Requirement:
Copy out the records that appear below, exactly as each one reads.

Source data:
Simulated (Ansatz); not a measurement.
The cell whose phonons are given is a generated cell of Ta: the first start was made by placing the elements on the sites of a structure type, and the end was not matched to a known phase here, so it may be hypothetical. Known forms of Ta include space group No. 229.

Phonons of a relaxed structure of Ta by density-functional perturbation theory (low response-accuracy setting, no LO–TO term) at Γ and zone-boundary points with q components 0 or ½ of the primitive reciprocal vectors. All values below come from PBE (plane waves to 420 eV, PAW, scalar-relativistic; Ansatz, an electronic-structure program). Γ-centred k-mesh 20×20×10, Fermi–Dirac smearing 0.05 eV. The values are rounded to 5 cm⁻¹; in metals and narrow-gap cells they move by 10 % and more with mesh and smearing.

Written solution:
Simulated (Ansatz); not a measurement.
The cell whose phonons are given is a generated cell of Ta: the first start was made by placing the elements on the sites of a structure type, and the end was not matched to a known phase here, so it may be hypothetical. Known forms of Ta include space group No. 229.

Phonons of a relaxed structure of Ta by density-functional perturbation theory (low response-accuracy setting, no LO–TO term) at Γ and zone-boundary points with q components 0 or ½ of the primitive reciprocal vectors. All values below come from PBE (plane waves to 420 eV, PAW, scalar-relativistic; Ansatz, an electronic-structure program). Γ-centred k-mesh 20×20×10, Fermi–Dirac smearing 0.05 eV. The values are rounded to 5 cm⁻¹; in metals and narrow-gap cells they move by 10 % and more with mesh and smearing.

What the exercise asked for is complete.